══════════════════════════════

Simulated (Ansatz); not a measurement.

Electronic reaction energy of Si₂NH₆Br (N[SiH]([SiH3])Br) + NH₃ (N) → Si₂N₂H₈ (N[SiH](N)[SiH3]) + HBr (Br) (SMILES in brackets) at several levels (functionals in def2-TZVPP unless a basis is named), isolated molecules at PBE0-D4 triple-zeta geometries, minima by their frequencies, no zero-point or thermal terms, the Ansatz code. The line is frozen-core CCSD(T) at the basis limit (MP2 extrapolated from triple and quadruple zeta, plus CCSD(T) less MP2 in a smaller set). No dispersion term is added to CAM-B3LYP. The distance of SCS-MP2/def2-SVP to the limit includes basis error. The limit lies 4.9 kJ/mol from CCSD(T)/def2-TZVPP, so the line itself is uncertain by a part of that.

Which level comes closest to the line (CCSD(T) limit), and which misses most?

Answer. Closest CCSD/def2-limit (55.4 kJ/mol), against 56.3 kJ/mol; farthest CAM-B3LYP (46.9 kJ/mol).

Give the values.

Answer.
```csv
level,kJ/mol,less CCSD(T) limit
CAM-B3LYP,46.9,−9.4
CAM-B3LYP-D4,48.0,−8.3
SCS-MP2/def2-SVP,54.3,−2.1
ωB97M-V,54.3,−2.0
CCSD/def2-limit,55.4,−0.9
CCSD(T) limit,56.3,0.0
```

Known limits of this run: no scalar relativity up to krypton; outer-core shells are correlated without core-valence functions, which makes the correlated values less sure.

══════════════════════════════

Work item ▸ Your task is to quote the lines above, beginning with the first and ending with the one that holds "Electronic reaction energy".

Task response ▸
Simulated (Ansatz); not a measurement.

Electronic reaction energy of Si₂NH₆Br (N[SiH]([SiH3])Br) + NH₃ (N) → Si₂N₂H₈ (N[SiH](N)[SiH3]) + HBr (Br) (SMILES in brackets) at several levels (functionals in def2-TZVPP unless a basis is named), isolated molecules at PBE0-D4 triple-zeta geometries, minima by their frequencies, no zero-point or thermal terms, the Ansatz code. The line is frozen-core CCSD(T) at the basis limit (MP2 extrapolated from triple and quadruple zeta, plus CCSD(T) less MP2 in a smaller set). No dispersion term is added to CAM-B3LYP. The distance of SCS-MP2/def2-SVP to the limit includes basis error. The limit lies 4.9 kJ/mol from CCSD(T)/def2-TZVPP, so the line itself is uncertain by a part of that.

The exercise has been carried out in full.